» **Work order**:
Each record that follows is to be output in full, precisely as written.

*** Begin section ***
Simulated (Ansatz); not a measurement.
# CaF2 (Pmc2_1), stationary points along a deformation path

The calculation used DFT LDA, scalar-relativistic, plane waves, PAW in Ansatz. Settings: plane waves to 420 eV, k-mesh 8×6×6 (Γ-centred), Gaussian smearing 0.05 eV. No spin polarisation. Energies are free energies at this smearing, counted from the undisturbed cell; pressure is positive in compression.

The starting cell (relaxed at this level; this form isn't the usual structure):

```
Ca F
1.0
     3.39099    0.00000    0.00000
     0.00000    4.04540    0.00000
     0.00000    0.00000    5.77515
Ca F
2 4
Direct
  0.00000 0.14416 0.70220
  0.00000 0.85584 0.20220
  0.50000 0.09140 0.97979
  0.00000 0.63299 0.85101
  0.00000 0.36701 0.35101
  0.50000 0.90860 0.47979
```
*** End section ***

» **Response area**:
Simulated (Ansatz); not a measurement.
# CaF2 (Pmc2_1), stationary points along a deformation path

The calculation used DFT LDA, scalar-relativistic, plane waves, PAW in Ansatz. Settings: plane waves to 420 eV, k-mesh 8×6×6 (Γ-centred), Gaussian smearing 0.05 eV. No spin polarisation. Energies are free energies at this smearing, counted from the undisturbed cell; pressure is positive in compression.

The starting cell (relaxed at this level; this form isn't the usual structure):

```
Ca F
1.0
     3.39099    0.00000    0.00000
     0.00000    4.04540    0.00000
     0.00000    0.00000    5.77515
Ca F
2 4
Direct
  0.00000 0.14416 0.70220
  0.00000 0.85584 0.20220
  0.50000 0.09140 0.97979
  0.00000 0.63299 0.85101
  0.00000 0.36701 0.35101
  0.50000 0.90860 0.47979
```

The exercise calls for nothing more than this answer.